→ **WORK INSTRUCTION**
Your answer must be the full set of entries, repeated exactly.

→ **DATA EXCERPTS**
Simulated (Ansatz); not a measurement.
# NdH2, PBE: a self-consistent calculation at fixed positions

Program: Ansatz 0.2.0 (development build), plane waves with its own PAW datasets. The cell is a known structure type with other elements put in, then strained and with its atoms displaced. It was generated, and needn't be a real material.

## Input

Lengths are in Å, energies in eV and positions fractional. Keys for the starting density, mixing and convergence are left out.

→ **RESULT**
Simulated (Ansatz); not a measurement.
# NdH2, PBE: a self-consistent calculation at fixed positions

Program: Ansatz 0.2.0 (development build), plane waves with its own PAW datasets. The cell is a known structure type with other elements put in, then strained and with its atoms displaced. It was generated, and needn't be a real material.

## Input

Lengths are in Å, energies in eV and positions fractional. Keys for the starting density, mixing and convergence are left out.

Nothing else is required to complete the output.